◆ **Work task**:
Output every record precisely.

Data to examine START

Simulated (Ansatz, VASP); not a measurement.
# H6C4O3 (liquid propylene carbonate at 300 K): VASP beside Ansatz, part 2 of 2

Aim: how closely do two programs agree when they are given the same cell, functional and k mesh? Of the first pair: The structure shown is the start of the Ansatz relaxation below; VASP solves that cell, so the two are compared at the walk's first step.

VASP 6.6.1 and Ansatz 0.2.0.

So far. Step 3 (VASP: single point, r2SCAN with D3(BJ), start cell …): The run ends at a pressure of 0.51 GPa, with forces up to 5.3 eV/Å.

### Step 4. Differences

Data to examine END

◆ **Task solution**:
Simulated (Ansatz, VASP); not a measurement.
# H6C4O3 (liquid propylene carbonate at 300 K): VASP beside Ansatz, part 2 of 2

Aim: how closely do two programs agree when they are given the same cell, functional and k mesh? Of the first pair: The structure shown is the start of the Ansatz relaxation below; VASP solves that cell, so the two are compared at the walk's first step.

VASP 6.6.1 and Ansatz 0.2.0.

So far. Step 3 (VASP: single point, r2SCAN with D3(BJ), start cell …): The run ends at a pressure of 0.51 GPa, with forces up to 5.3 eV/Å.

### Step 4. Differences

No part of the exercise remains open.